Only one stretch of the records below is wanted: the lines from the one holding "c3 = 1.5910e-5." through the one holding "2.71738 | 0.00002 |". Return it exactly, both ends included.

▶

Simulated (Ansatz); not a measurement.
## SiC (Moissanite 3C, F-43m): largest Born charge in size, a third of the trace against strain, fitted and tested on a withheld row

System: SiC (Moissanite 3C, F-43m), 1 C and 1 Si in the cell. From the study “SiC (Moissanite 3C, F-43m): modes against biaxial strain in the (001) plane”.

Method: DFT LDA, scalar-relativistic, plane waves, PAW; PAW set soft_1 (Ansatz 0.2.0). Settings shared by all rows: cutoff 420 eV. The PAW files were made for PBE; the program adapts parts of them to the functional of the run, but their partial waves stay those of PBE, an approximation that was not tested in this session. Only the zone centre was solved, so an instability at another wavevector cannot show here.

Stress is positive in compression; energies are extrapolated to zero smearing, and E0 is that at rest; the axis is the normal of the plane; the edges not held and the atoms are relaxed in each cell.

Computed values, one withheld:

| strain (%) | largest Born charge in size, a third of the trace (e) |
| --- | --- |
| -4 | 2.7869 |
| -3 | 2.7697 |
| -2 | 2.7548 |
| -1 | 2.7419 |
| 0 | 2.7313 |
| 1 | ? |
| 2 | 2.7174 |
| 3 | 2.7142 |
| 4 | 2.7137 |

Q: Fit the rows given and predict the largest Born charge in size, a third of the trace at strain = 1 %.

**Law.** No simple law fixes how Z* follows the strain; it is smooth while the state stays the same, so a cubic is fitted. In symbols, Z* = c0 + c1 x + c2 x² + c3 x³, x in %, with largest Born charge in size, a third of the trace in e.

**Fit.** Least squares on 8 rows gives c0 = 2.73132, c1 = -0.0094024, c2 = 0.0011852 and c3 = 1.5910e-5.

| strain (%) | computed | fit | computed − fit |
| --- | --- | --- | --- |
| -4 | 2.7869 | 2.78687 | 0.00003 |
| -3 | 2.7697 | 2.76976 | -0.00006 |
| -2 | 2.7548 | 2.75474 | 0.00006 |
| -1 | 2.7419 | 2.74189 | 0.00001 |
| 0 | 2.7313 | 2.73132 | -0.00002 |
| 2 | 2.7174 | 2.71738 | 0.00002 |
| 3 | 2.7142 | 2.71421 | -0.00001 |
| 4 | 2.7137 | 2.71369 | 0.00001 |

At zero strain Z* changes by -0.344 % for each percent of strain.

◀

Worked solution:
**Fit.** Least squares on 8 rows gives c0 = 2.73132, c1 = -0.0094024, c2 = 0.0011852 and c3 = 1.5910e-5.

| strain (%) | computed | fit | computed − fit |
| --- | --- | --- | --- |
| -4 | 2.7869 | 2.78687 | 0.00003 |
| -3 | 2.7697 | 2.76976 | -0.00006 |
| -2 | 2.7548 | 2.75474 | 0.00006 |
| -1 | 2.7419 | 2.74189 | 0.00001 |
| 0 | 2.7313 | 2.73132 | -0.00002 |
| 2 | 2.7174 | 2.71738 | 0.00002 |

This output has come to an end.